* PROVIDED DATA *
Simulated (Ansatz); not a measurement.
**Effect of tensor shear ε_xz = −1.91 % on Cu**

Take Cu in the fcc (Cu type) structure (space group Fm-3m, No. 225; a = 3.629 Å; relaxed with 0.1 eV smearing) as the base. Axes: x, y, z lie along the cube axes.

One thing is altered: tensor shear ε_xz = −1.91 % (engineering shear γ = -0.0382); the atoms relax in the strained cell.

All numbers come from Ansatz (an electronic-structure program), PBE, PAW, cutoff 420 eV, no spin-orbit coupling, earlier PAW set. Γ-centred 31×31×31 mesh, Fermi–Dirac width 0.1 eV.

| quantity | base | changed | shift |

* REQUIREMENT *
Repeat each of the records exactly as written.

* ANSWER SECTION *
Simulated (Ansatz); not a measurement.
**Effect of tensor shear ε_xz = −1.91 % on Cu**

Take Cu in the fcc (Cu type) structure (space group Fm-3m, No. 225; a = 3.629 Å; relaxed with 0.1 eV smearing) as the base. Axes: x, y, z lie along the cube axes.

One thing is altered: tensor shear ε_xz = −1.91 % (engineering shear γ = -0.0382); the atoms relax in the strained cell.

All numbers come from Ansatz (an electronic-structure program), PBE, PAW, cutoff 420 eV, no spin-orbit coupling, earlier PAW set. Γ-centred 31×31×31 mesh, Fermi–Dirac width 0.1 eV.

| quantity | base | changed | shift |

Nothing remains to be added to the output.